[[ GIVEN RECORDS, beginning ]]

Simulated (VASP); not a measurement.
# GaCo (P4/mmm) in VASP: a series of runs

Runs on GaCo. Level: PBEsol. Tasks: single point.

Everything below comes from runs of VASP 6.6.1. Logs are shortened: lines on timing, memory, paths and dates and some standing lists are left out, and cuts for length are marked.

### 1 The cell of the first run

[[ GIVEN RECORDS, end ]]

Using the exact wording, write out all of the records.

Simulated (VASP); not a measurement.
# GaCo (P4/mmm) in VASP: a series of runs

Runs on GaCo. Level: PBEsol. Tasks: single point.

Everything below comes from runs of VASP 6.6.1. Logs are shortened: lines on timing, memory, paths and dates and some standing lists are left out, and cuts for length are marked.

### 1 The cell of the first run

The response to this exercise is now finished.